REQUIREMENT: Set down every record below exactly as it stands.

== DATA ==

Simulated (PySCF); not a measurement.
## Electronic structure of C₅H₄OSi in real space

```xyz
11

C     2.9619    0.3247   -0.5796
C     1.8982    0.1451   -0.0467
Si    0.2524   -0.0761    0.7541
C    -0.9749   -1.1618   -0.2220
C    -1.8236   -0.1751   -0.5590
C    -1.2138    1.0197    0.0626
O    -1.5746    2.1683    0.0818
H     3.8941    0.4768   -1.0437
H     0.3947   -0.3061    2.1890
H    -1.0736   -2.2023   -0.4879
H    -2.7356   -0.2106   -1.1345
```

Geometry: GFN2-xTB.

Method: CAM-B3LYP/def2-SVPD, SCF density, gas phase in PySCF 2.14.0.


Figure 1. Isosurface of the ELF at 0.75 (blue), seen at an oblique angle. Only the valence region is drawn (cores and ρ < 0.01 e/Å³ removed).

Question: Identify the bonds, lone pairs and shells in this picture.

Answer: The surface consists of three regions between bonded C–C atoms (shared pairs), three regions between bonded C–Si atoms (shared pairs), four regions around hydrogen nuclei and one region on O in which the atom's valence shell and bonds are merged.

===

WRITTEN ANSWER:
Simulated (PySCF); not a measurement.
## Electronic structure of C₅H₄OSi in real space

```xyz
11

C     2.9619    0.3247   -0.5796
C     1.8982    0.1451   -0.0467
Si    0.2524   -0.0761    0.7541
C    -0.9749   -1.1618   -0.2220
C    -1.8236   -0.1751   -0.5590
C    -1.2138    1.0197    0.0626
O    -1.5746    2.1683    0.0818
H     3.8941    0.4768   -1.0437
H     0.3947   -0.3061    2.1890
H    -1.0736   -2.2023   -0.4879
H    -2.7356   -0.2106   -1.1345
```

Geometry: GFN2-xTB.

Method: CAM-B3LYP/def2-SVPD, SCF density, gas phase in PySCF 2.14.0.


Figure 1. Isosurface of the ELF at 0.75 (blue), seen at an oblique angle. Only the valence region is drawn (cores and ρ < 0.01 e/Å³ removed).

Question: Identify the bonds, lone pairs and shells in this picture.

Answer: The surface consists of three regions between bonded C–C atoms (shared pairs), three regions between bonded C–Si atoms (shared pairs), four regions around hydrogen nuclei and one region on O in which the atom's valence shell and bonds are merged.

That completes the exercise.